▶ [Exercise]: In the entries below, find the line with "Potentials or basis: VASP" and the line with "Task: Estimate the wall time of this run.". Reproduce those two lines and every line between them exactly, and nothing more.

▶ [Given information]:
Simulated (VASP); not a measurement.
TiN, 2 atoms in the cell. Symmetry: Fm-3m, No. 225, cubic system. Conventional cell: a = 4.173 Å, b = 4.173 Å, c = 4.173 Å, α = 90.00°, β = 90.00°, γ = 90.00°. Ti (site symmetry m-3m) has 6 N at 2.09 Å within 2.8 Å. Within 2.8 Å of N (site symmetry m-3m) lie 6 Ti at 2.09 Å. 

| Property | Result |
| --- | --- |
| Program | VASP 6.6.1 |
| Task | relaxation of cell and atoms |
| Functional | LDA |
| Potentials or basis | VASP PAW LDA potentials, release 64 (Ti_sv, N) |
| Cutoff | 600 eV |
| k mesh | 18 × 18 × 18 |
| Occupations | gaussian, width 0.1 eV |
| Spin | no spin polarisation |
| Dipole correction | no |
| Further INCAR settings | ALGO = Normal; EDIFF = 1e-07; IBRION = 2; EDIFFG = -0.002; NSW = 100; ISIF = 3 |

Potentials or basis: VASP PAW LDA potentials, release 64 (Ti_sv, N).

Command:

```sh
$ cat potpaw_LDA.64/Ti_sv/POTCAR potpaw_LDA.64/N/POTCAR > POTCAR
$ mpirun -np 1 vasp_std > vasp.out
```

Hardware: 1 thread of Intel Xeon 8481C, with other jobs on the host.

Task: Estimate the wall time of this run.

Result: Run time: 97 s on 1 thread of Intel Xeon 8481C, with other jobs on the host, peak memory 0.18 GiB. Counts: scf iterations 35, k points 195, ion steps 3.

▶ [Your response]:
Potentials or basis: VASP PAW LDA potentials, release 64 (Ti_sv, N).

Command:

```sh
$ cat potpaw_LDA.64/Ti_sv/POTCAR potpaw_LDA.64/N/POTCAR > POTCAR
$ mpirun -np 1 vasp_std > vasp.out
```

Hardware: 1 thread of Intel Xeon 8481C, with other jobs on the host.

Task: Estimate the wall time of this run.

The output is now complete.